*Information given*
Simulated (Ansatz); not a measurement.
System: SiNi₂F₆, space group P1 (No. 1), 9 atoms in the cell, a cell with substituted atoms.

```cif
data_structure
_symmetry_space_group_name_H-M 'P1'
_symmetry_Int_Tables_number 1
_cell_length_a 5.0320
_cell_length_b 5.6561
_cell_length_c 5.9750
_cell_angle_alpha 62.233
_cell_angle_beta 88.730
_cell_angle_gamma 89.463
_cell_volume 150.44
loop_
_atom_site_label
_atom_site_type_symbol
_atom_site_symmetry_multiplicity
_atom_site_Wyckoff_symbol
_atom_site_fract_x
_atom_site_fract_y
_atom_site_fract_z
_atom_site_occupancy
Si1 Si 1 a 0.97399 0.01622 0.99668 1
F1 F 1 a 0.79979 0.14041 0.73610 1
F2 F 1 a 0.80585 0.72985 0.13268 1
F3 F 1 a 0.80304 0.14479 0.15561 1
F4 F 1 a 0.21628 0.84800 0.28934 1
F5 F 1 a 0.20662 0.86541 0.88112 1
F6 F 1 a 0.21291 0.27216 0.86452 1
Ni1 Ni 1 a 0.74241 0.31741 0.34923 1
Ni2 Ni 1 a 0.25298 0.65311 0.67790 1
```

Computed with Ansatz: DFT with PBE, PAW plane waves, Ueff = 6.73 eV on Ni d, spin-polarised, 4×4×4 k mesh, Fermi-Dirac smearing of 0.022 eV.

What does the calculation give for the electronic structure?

*Brief*
The full set of records should be duplicated exactly.

*Exercise output*
Simulated (Ansatz); not a measurement.
System: SiNi₂F₆, space group P1 (No. 1), 9 atoms in the cell, a cell with substituted atoms.

```cif
data_structure
_symmetry_space_group_name_H-M 'P1'
_symmetry_Int_Tables_number 1
_cell_length_a 5.0320
_cell_length_b 5.6561
_cell_length_c 5.9750
_cell_angle_alpha 62.233
_cell_angle_beta 88.730
_cell_angle_gamma 89.463
_cell_volume 150.44
loop_
_atom_site_label
_atom_site_type_symbol
_atom_site_symmetry_multiplicity
_atom_site_Wyckoff_symbol
_atom_site_fract_x
_atom_site_fract_y
_atom_site_fract_z
_atom_site_occupancy
Si1 Si 1 a 0.97399 0.01622 0.99668 1
F1 F 1 a 0.79979 0.14041 0.73610 1
F2 F 1 a 0.80585 0.72985 0.13268 1
F3 F 1 a 0.80304 0.14479 0.15561 1
F4 F 1 a 0.21628 0.84800 0.28934 1
F5 F 1 a 0.20662 0.86541 0.88112 1
F6 F 1 a 0.21291 0.27216 0.86452 1
Ni1 Ni 1 a 0.74241 0.31741 0.34923 1
Ni2 Ni 1 a 0.25298 0.65311 0.67790 1
```

Computed with Ansatz: DFT with PBE, PAW plane waves, Ueff = 6.73 eV on Ni d, spin-polarised, 4×4×4 k mesh, Fermi-Dirac smearing of 0.022 eV.

What does the calculation give for the electronic structure?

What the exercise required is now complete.